■ Supplied records
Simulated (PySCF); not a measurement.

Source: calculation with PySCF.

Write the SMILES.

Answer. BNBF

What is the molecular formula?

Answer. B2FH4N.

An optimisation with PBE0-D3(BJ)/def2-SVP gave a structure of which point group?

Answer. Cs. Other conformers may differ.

■ Work order
Retype all of the material above. Do not alter a single word.

■ Task answer
Simulated (PySCF); not a measurement.

Source: calculation with PySCF.

Write the SMILES.

Answer. BNBF

What is the molecular formula?

Answer. B2FH4N.

An optimisation with PBE0-D3(BJ)/def2-SVP gave a structure of which point group?

Answer. Cs. Other conformers may differ.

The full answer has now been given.